Data shown:
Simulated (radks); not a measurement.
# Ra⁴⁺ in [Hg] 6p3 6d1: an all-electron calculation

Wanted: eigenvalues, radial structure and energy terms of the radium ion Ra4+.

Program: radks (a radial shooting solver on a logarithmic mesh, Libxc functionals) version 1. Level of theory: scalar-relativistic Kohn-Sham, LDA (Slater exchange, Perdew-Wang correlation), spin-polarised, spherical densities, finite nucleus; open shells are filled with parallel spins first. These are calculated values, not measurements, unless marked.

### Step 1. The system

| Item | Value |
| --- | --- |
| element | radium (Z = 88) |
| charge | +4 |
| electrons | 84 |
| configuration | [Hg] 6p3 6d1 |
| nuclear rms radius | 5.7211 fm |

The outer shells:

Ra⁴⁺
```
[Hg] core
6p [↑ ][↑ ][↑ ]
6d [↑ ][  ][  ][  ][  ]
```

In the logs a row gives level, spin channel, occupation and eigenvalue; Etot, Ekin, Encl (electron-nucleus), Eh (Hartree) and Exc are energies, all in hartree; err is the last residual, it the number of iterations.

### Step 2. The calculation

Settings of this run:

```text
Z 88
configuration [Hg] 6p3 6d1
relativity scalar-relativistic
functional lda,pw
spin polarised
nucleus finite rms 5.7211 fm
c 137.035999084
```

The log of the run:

Work request:
Start at the first line of the data above. Stop after the line containing "Program: radks (a", reproducing each line exactly and adding nothing.

Reply:
Simulated (radks); not a measurement.
# Ra⁴⁺ in [Hg] 6p3 6d1: an all-electron calculation

Wanted: eigenvalues, radial structure and energy terms of the radium ion Ra4+.

Program: radks (a radial shooting solver on a logarithmic mesh, Libxc functionals) version 1. Level of theory: scalar-relativistic Kohn-Sham, LDA (Slater exchange, Perdew-Wang correlation), spin-polarised, spherical densities, finite nucleus; open shells are filled with parallel spins first. These are calculated values, not measurements, unless marked.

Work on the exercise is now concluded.